> DATA SUPPLIED:
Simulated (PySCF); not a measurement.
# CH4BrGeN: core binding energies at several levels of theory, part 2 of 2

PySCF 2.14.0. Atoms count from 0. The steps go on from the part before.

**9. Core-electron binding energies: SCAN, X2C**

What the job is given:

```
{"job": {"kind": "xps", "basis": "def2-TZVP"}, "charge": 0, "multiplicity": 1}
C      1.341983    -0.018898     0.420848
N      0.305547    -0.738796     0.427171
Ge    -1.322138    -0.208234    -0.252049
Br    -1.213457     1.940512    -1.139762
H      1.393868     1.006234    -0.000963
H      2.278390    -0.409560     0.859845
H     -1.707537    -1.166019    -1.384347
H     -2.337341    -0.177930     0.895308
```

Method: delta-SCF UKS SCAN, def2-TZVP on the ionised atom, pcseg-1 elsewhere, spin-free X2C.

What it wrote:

> EXERCISE: The response must hold only the lines above from the line with "energies: SCAN, X2C**" through the line with "Method: delta-SCF UKS", each copied exactly, both ends kept.

> TASK SOLUTION:
**9. Core-electron binding energies: SCAN, X2C**

What the job is given:

```
{"job": {"kind": "xps", "basis": "def2-TZVP"}, "charge": 0, "multiplicity": 1}
C      1.341983    -0.018898     0.420848
N      0.305547    -0.738796     0.427171
Ge    -1.322138    -0.208234    -0.252049
Br    -1.213457     1.940512    -1.139762
H      1.393868     1.006234    -0.000963
H      2.278390    -0.409560     0.859845
H     -1.707537    -1.166019    -1.384347
H     -2.337341    -0.177930     0.895308
```

Method: delta-SCF UKS SCAN, def2-TZVP on the ionised atom, pcseg-1 elsewhere, spin-free X2C.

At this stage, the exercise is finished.